**Work order:**
The answer is to be an exact copy of the lines below running from the line with "quantity | reference run | changed run |" down to the line with "0.00 | 0.00 |", both ends included, and nothing more.

**Data listing:**
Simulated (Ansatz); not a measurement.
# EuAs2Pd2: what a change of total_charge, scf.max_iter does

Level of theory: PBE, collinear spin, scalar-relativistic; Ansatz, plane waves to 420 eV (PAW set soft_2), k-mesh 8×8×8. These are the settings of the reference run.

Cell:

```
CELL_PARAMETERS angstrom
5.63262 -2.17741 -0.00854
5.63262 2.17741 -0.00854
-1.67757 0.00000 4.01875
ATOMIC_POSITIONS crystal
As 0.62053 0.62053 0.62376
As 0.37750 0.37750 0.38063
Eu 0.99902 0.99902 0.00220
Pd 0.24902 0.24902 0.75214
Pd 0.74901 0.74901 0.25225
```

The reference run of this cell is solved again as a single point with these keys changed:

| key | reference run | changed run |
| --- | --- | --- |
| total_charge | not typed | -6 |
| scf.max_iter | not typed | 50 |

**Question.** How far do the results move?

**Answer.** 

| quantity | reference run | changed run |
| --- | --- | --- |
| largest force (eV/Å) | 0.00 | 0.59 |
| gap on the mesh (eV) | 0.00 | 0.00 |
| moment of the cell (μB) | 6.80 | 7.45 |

**Task solution:**
| quantity | reference run | changed run |
| --- | --- | --- |
| largest force (eV/Å) | 0.00 | 0.59 |
| gap on the mesh (eV) | 0.00 | 0.00 |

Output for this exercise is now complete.